--- Task item ---
Copy the records below verbatim, from the first line through the line containing "Change from the", inclusive, and output nothing else.

--- Available data ---
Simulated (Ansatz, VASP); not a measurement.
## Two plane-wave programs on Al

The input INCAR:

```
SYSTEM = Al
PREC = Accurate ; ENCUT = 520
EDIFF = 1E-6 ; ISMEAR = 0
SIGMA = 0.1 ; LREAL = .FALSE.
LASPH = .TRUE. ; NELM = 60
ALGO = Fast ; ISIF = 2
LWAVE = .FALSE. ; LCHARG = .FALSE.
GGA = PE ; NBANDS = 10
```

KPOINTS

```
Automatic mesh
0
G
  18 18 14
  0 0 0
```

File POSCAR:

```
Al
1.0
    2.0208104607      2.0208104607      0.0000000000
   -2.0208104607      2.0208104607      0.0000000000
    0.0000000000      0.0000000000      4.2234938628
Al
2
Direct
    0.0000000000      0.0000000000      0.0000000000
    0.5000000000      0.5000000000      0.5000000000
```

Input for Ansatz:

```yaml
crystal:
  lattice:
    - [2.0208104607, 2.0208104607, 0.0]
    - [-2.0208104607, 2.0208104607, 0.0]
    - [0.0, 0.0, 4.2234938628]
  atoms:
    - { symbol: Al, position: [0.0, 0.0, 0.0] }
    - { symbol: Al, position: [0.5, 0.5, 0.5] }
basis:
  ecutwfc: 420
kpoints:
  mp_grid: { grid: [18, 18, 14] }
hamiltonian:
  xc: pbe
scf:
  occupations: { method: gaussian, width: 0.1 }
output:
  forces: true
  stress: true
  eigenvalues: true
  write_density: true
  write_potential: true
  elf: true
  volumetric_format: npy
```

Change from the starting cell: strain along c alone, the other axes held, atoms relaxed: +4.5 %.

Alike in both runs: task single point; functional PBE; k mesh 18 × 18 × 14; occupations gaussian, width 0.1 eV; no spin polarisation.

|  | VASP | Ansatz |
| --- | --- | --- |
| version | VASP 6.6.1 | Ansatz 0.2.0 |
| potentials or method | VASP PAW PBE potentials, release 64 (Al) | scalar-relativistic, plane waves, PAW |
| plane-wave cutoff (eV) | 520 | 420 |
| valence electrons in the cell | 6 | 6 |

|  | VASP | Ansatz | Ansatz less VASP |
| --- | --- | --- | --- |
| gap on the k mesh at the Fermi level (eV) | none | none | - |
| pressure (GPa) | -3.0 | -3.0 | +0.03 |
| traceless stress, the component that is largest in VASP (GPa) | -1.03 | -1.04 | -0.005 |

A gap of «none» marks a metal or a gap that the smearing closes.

--- Written response ---
Simulated (Ansatz, VASP); not a measurement.
## Two plane-wave programs on Al

The input INCAR:

```
SYSTEM = Al
PREC = Accurate ; ENCUT = 520
EDIFF = 1E-6 ; ISMEAR = 0
SIGMA = 0.1 ; LREAL = .FALSE.
LASPH = .TRUE. ; NELM = 60
ALGO = Fast ; ISIF = 2
LWAVE = .FALSE. ; LCHARG = .FALSE.
GGA = PE ; NBANDS = 10
```

KPOINTS

```
Automatic mesh
0
G
  18 18 14
  0 0 0
```

File POSCAR:

```
Al
1.0
    2.0208104607      2.0208104607      0.0000000000
   -2.0208104607      2.0208104607      0.0000000000
    0.0000000000      0.0000000000      4.2234938628
Al
2
Direct
    0.0000000000      0.0000000000      0.0000000000
    0.5000000000      0.5000000000      0.5000000000
```

Input for Ansatz:

```yaml
crystal:
  lattice:
    - [2.0208104607, 2.0208104607, 0.0]
    - [-2.0208104607, 2.0208104607, 0.0]
    - [0.0, 0.0, 4.2234938628]
  atoms:
    - { symbol: Al, position: [0.0, 0.0, 0.0] }
    - { symbol: Al, position: [0.5, 0.5, 0.5] }
basis:
  ecutwfc: 420
kpoints:
  mp_grid: { grid: [18, 18, 14] }
hamiltonian:
  xc: pbe
scf:
  occupations: { method: gaussian, width: 0.1 }
output:
  forces: true
  stress: true
  eigenvalues: true
  write_density: true
  write_potential: true
  elf: true
  volumetric_format: npy
```

Change from the starting cell: strain along c alone, the other axes held, atoms relaxed: +4.5 %.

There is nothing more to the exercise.